══ Data extracts

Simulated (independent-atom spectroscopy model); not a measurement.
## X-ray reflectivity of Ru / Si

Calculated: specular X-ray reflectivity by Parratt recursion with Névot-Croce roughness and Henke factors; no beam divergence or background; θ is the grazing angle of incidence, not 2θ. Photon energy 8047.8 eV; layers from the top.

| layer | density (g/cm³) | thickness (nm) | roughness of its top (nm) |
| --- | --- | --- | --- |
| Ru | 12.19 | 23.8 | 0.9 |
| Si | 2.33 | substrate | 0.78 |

════

Work instruction: The records above are to be set down again exactly as written.

Your solution:
Simulated (independent-atom spectroscopy model); not a measurement.
## X-ray reflectivity of Ru / Si

Calculated: specular X-ray reflectivity by Parratt recursion with Névot-Croce roughness and Henke factors; no beam divergence or background; θ is the grazing angle of incidence, not 2θ. Photon energy 8047.8 eV; layers from the top.

| layer | density (g/cm³) | thickness (nm) | roughness of its top (nm) |
| --- | --- | --- | --- |
| Ru | 12.19 | 23.8 | 0.9 |
| Si | 2.33 | substrate | 0.78 |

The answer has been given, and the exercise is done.